**Work order:** Return the full set of records, matching them character for character.

[Information shown]

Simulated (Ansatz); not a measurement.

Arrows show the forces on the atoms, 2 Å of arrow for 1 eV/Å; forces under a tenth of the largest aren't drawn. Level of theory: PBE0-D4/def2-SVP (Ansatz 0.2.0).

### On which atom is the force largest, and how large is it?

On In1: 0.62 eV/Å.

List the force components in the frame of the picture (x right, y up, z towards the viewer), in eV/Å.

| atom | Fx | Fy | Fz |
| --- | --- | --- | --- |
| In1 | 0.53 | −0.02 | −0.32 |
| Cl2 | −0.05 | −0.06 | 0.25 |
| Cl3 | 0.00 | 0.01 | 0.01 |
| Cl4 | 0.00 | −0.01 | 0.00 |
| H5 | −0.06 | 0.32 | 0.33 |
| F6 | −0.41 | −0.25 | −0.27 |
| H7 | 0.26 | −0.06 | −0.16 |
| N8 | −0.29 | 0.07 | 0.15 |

[/Information shown]

**Written reply:**
Simulated (Ansatz); not a measurement.

Arrows show the forces on the atoms, 2 Å of arrow for 1 eV/Å; forces under a tenth of the largest aren't drawn. Level of theory: PBE0-D4/def2-SVP (Ansatz 0.2.0).

### On which atom is the force largest, and how large is it?

On In1: 0.62 eV/Å.

List the force components in the frame of the picture (x right, y up, z towards the viewer), in eV/Å.

| atom | Fx | Fy | Fz |
| --- | --- | --- | --- |
| In1 | 0.53 | −0.02 | −0.32 |
| Cl2 | −0.05 | −0.06 | 0.25 |
| Cl3 | 0.00 | 0.01 | 0.01 |
| Cl4 | 0.00 | −0.01 | 0.00 |
| H5 | −0.06 | 0.32 | 0.33 |
| F6 | −0.41 | −0.25 | −0.27 |
| H7 | 0.26 | −0.06 | −0.16 |
| N8 | −0.29 | 0.07 | 0.15 |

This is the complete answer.